◆ **WORK ITEM**
The full listing, reproduced exactly, is what the response must contain.

◆ **THE DATA**
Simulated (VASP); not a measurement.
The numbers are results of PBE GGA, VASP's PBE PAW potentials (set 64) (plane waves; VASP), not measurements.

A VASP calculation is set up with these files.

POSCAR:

◆ **ANSWER SECTION**
Simulated (VASP); not a measurement.
The numbers are results of PBE GGA, VASP's PBE PAW potentials (set 64) (plane waves; VASP), not measurements.

A VASP calculation is set up with these files.

POSCAR:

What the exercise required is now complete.